Dataset records:

__________________________________________________

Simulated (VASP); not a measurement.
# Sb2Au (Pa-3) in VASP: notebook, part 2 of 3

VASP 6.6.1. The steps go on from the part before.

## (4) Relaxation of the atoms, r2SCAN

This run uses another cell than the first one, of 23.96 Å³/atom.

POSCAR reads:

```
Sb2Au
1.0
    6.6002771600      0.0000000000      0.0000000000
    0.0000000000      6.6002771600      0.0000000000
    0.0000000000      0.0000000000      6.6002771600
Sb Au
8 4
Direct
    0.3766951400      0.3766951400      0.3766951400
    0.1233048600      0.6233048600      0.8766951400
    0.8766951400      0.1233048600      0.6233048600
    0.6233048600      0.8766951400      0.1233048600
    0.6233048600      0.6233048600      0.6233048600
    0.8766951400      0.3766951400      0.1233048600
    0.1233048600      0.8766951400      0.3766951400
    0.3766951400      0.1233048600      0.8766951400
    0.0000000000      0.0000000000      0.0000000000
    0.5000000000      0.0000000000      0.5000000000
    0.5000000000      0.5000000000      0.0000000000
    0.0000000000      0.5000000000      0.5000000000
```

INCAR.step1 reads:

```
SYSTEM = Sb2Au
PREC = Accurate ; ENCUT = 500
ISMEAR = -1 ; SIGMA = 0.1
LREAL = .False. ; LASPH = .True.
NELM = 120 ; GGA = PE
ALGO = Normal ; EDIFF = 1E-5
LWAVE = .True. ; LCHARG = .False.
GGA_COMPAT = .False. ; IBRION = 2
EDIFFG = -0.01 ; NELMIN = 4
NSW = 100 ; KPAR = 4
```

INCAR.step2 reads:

__________________________________________________

Please transcribe the data exactly from its first line. End with the line that contains "This run uses".

Simulated (VASP); not a measurement.
# Sb2Au (Pa-3) in VASP: notebook, part 2 of 3

VASP 6.6.1. The steps go on from the part before.

## (4) Relaxation of the atoms, r2SCAN

This run uses another cell than the first one, of 23.96 Å³/atom.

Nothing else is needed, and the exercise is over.